··· Data records ···
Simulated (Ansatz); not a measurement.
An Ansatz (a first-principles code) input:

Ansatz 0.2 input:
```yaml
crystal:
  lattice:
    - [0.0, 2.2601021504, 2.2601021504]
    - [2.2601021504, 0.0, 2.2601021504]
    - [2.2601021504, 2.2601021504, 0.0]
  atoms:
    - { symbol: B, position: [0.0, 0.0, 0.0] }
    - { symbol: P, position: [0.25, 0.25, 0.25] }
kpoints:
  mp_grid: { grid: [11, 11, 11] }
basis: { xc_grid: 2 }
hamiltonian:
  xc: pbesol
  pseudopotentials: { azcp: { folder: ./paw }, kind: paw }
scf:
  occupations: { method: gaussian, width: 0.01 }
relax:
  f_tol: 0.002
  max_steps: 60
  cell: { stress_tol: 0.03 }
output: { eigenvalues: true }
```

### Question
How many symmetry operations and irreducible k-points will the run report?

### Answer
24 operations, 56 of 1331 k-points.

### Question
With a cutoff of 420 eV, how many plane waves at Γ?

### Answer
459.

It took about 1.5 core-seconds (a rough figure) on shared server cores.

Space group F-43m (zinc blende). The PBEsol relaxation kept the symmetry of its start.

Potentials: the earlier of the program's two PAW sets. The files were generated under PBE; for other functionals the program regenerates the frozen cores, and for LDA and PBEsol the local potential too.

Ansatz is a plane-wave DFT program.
···

Assignment » Go through the material above and output exactly the lines from the one containing "24 operations, 56 of 1331 k-points." through the one containing "Potentials: the earlier".

Exercise response »
24 operations, 56 of 1331 k-points.

### Question
With a cutoff of 420 eV, how many plane waves at Γ?

### Answer
459.

It took about 1.5 core-seconds (a rough figure) on shared server cores.

Space group F-43m (zinc blende). The PBEsol relaxation kept the symmetry of its start.

Potentials: the earlier of the program's two PAW sets. The files were generated under PBE; for other functionals the program regenerates the frozen cores, and for LDA and PBEsol the local potential too.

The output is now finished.